☆ ☆ ☆ ☆

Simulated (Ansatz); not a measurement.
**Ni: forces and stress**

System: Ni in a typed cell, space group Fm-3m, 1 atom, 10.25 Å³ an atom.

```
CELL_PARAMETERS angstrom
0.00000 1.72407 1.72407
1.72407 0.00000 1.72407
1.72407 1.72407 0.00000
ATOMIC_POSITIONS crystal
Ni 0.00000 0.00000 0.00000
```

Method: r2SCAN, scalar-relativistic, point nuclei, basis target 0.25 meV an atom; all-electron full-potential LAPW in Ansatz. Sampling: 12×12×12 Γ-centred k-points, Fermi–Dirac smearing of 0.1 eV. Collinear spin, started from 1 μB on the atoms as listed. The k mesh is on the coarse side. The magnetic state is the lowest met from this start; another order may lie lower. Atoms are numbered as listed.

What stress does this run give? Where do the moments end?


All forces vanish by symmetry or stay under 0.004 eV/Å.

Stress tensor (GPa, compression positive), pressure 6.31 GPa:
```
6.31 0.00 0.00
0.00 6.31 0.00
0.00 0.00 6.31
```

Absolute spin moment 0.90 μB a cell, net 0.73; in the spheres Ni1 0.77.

☆ ☆ ☆ ☆

All lines in the data above from the one with "Method: r2SCAN, scalar-relativistic, point" through the one with "All forces vanish" must be repeated exactly, and no others.

Method: r2SCAN, scalar-relativistic, point nuclei, basis target 0.25 meV an atom; all-electron full-potential LAPW in Ansatz. Sampling: 12×12×12 Γ-centred k-points, Fermi–Dirac smearing of 0.1 eV. Collinear spin, started from 1 μB on the atoms as listed. The k mesh is on the coarse side. The magnetic state is the lowest met from this start; another order may lie lower. Atoms are numbered as listed.

What stress does this run give? Where do the moments end?


All forces vanish by symmetry or stay under 0.004 eV/Å.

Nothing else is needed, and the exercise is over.